##### Entries supplied #####

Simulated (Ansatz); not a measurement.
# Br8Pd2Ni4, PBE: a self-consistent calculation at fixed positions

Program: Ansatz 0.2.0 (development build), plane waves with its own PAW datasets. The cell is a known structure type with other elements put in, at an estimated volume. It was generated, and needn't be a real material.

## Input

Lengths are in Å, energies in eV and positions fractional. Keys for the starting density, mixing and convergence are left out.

#####

Starting at the first line, transcribe the material through to the last.

Simulated (Ansatz); not a measurement.
# Br8Pd2Ni4, PBE: a self-consistent calculation at fixed positions

Program: Ansatz 0.2.0 (development build), plane waves with its own PAW datasets. The cell is a known structure type with other elements put in, at an estimated volume. It was generated, and needn't be a real material.

## Input

Lengths are in Å, energies in eV and positions fractional. Keys for the starting density, mixing and convergence are left out.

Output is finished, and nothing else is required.